> [ACTIVITY]:
In the listing below, print exactly the lines between the line holding "# One base run" and the line holding "Its settings: XC.functional", inclusive, and no more.

************
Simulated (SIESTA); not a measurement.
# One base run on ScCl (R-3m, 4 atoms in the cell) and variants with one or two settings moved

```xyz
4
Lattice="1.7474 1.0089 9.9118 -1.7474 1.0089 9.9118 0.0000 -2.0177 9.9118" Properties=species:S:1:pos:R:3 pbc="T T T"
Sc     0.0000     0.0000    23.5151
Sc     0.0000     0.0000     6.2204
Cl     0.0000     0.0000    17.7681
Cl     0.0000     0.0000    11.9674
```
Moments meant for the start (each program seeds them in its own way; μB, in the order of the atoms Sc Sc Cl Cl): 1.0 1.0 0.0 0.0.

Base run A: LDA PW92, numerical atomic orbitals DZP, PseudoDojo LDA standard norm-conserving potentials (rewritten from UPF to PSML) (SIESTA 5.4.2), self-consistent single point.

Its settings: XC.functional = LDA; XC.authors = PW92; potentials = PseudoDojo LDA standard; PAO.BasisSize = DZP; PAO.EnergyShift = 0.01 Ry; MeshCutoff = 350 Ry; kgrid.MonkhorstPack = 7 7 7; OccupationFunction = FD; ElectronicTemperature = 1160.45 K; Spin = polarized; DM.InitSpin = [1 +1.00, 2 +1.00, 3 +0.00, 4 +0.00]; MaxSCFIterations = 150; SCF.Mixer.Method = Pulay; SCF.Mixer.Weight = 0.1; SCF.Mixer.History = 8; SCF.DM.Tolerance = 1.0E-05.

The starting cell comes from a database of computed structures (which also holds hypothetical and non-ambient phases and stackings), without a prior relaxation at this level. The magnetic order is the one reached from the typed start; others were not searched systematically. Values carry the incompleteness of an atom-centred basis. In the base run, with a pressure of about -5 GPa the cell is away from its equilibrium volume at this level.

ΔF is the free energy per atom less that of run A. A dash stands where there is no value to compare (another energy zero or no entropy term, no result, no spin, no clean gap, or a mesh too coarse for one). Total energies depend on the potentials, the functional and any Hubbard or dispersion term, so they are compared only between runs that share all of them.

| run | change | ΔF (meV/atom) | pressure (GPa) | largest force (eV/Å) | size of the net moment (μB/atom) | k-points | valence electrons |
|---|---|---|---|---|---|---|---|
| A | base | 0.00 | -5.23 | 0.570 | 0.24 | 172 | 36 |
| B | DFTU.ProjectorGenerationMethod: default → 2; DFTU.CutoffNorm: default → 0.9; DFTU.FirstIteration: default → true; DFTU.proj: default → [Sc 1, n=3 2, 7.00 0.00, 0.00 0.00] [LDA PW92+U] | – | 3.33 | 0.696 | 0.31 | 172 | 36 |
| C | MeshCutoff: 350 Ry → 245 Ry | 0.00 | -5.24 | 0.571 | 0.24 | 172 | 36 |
************

> [ANSWER SECTION]:
# One base run on ScCl (R-3m, 4 atoms in the cell) and variants with one or two settings moved

```xyz
4
Lattice="1.7474 1.0089 9.9118 -1.7474 1.0089 9.9118 0.0000 -2.0177 9.9118" Properties=species:S:1:pos:R:3 pbc="T T T"
Sc     0.0000     0.0000    23.5151
Sc     0.0000     0.0000     6.2204
Cl     0.0000     0.0000    17.7681
Cl     0.0000     0.0000    11.9674
```
Moments meant for the start (each program seeds them in its own way; μB, in the order of the atoms Sc Sc Cl Cl): 1.0 1.0 0.0 0.0.

Base run A: LDA PW92, numerical atomic orbitals DZP, PseudoDojo LDA standard norm-conserving potentials (rewritten from UPF to PSML) (SIESTA 5.4.2), self-consistent single point.

Its settings: XC.functional = LDA; XC.authors = PW92; potentials = PseudoDojo LDA standard; PAO.BasisSize = DZP; PAO.EnergyShift = 0.01 Ry; MeshCutoff = 350 Ry; kgrid.MonkhorstPack = 7 7 7; OccupationFunction = FD; ElectronicTemperature = 1160.45 K; Spin = polarized; DM.InitSpin = [1 +1.00, 2 +1.00, 3 +0.00, 4 +0.00]; MaxSCFIterations = 150; SCF.Mixer.Method = Pulay; SCF.Mixer.Weight = 0.1; SCF.Mixer.History = 8; SCF.DM.Tolerance = 1.0E-05.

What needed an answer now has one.